ASSIGNED TASK » Below are records. Return each one exactly as written.

ENTRIES PROVIDED »
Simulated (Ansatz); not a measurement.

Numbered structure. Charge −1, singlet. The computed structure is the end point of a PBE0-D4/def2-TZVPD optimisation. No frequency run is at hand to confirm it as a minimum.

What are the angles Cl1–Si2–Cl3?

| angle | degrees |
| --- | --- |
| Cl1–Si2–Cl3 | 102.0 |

EXERCISE SOLUTION »
Simulated (Ansatz); not a measurement.

Numbered structure. Charge −1, singlet. The computed structure is the end point of a PBE0-D4/def2-TZVPD optimisation. No frequency run is at hand to confirm it as a minimum.

What are the angles Cl1–Si2–Cl3?

| angle | degrees |
| --- | --- |
| Cl1–Si2–Cl3 | 102.0 |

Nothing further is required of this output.